» **BRIEF**: Transcribe the data in full, keeping each line exactly as it appears.

------------------------------

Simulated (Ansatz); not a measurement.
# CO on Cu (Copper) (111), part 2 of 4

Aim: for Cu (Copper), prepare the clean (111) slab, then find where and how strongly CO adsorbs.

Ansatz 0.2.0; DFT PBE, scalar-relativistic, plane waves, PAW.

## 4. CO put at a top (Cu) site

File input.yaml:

------------------------------

» **EXERCISE SOLUTION**:
Simulated (Ansatz); not a measurement.
# CO on Cu (Copper) (111), part 2 of 4

Aim: for Cu (Copper), prepare the clean (111) slab, then find where and how strongly CO adsorbs.

Ansatz 0.2.0; DFT PBE, scalar-relativistic, plane waves, PAW.

## 4. CO put at a top (Cu) site

File input.yaml:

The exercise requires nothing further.